*** EXTRACTED RECORDS Section Begins ***
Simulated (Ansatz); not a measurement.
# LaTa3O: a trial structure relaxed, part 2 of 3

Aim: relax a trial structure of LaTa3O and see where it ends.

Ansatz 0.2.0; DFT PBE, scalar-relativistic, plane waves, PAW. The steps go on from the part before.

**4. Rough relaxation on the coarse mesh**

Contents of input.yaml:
*** EXTRACTED RECORDS Section Ends ***

#### TASK ITEM:
Transcribe each record exactly. Leave nothing out.

#### TASK SOLUTION:
Simulated (Ansatz); not a measurement.
# LaTa3O: a trial structure relaxed, part 2 of 3

Aim: relax a trial structure of LaTa3O and see where it ends.

Ansatz 0.2.0; DFT PBE, scalar-relativistic, plane waves, PAW. The steps go on from the part before.

**4. Rough relaxation on the coarse mesh**

Contents of input.yaml:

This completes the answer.